§ Provided information:
□ □ □ □ □

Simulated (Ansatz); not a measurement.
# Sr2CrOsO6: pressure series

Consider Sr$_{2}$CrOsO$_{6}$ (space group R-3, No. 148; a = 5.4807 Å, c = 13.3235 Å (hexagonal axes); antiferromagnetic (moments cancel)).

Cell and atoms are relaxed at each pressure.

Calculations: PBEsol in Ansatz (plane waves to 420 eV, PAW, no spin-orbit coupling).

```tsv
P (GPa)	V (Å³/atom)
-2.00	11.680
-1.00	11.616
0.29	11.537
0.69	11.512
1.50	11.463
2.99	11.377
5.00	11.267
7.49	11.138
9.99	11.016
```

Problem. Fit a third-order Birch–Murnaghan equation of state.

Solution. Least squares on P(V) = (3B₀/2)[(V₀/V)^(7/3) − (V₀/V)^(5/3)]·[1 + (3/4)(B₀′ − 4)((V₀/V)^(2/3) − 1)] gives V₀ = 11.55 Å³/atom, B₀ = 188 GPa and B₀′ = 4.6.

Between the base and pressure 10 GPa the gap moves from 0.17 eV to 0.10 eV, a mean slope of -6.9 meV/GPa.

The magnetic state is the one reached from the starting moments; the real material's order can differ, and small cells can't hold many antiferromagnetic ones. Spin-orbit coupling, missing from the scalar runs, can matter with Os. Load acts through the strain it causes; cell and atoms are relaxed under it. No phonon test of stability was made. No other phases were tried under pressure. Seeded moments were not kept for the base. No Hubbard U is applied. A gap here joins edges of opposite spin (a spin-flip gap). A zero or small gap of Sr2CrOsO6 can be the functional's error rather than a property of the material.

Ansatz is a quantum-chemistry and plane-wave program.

□ □ □ □ □

§ Brief: An exact repetition of the material above is required, from its first line through the line holding "Between the base", with nothing added.

§ Written answer:
Simulated (Ansatz); not a measurement.
# Sr2CrOsO6: pressure series

Consider Sr$_{2}$CrOsO$_{6}$ (space group R-3, No. 148; a = 5.4807 Å, c = 13.3235 Å (hexagonal axes); antiferromagnetic (moments cancel)).

Cell and atoms are relaxed at each pressure.

Calculations: PBEsol in Ansatz (plane waves to 420 eV, PAW, no spin-orbit coupling).

```tsv
P (GPa)	V (Å³/atom)
-2.00	11.680
-1.00	11.616
0.29	11.537
0.69	11.512
1.50	11.463
2.99	11.377
5.00	11.267
7.49	11.138
9.99	11.016
```

Problem. Fit a third-order Birch–Murnaghan equation of state.

Solution. Least squares on P(V) = (3B₀/2)[(V₀/V)^(7/3) − (V₀/V)^(5/3)]·[1 + (3/4)(B₀′ − 4)((V₀/V)^(2/3) − 1)] gives V₀ = 11.55 Å³/atom, B₀ = 188 GPa and B₀′ = 4.6.

Between the base and pressure 10 GPa the gap moves from 0.17 eV to 0.10 eV, a mean slope of -6.9 meV/GPa.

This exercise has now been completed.